◆ **TASK ITEM**
Beginning with the opening line, set down each line of the material below exactly, stopping once the line with "POTCAR, in this" is done.

◆ **EXTRACTED ENTRIES**
•••
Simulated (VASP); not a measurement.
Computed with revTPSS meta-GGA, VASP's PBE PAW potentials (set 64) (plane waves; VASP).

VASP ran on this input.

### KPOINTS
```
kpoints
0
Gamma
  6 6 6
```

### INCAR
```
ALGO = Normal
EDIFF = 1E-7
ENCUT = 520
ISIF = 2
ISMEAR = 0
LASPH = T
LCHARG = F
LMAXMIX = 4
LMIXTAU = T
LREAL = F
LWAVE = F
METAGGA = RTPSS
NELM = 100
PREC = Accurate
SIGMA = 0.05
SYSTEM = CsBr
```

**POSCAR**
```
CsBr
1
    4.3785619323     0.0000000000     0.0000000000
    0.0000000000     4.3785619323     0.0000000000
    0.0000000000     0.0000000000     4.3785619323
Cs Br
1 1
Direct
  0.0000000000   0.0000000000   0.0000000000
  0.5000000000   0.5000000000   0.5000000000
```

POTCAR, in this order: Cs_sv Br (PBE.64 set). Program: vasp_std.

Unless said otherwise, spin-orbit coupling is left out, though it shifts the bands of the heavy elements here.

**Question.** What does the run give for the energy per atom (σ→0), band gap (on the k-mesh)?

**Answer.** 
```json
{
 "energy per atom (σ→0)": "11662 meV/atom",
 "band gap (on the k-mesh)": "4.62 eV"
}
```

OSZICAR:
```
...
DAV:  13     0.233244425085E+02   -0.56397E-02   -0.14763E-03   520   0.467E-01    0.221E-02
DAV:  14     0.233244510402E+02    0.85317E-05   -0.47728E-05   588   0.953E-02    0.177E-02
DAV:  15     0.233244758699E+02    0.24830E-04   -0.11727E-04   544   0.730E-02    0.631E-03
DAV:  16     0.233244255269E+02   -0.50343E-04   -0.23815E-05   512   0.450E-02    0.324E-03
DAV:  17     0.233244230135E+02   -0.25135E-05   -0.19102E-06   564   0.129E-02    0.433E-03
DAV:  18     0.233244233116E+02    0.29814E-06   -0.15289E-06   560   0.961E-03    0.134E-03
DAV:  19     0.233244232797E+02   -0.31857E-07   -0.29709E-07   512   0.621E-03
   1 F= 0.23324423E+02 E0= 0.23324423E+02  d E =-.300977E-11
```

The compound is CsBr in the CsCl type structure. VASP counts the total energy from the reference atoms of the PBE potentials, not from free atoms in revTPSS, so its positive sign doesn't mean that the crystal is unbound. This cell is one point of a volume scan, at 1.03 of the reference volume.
•••

◆ **EXERCISE ANSWER**
Simulated (VASP); not a measurement.
Computed with revTPSS meta-GGA, VASP's PBE PAW potentials (set 64) (plane waves; VASP).

VASP ran on this input.

### KPOINTS
```
kpoints
0
Gamma
  6 6 6
```

### INCAR
```
ALGO = Normal
EDIFF = 1E-7
ENCUT = 520
ISIF = 2
ISMEAR = 0
LASPH = T
LCHARG = F
LMAXMIX = 4
LMIXTAU = T
LREAL = F
LWAVE = F
METAGGA = RTPSS
NELM = 100
PREC = Accurate
SIGMA = 0.05
SYSTEM = CsBr
```

**POSCAR**
```
CsBr
1
    4.3785619323     0.0000000000     0.0000000000
    0.0000000000     4.3785619323     0.0000000000
    0.0000000000     0.0000000000     4.3785619323
Cs Br
1 1
Direct
  0.0000000000   0.0000000000   0.0000000000
  0.5000000000   0.5000000000   0.5000000000
```

POTCAR, in this order: Cs_sv Br (PBE.64 set). Program: vasp_std.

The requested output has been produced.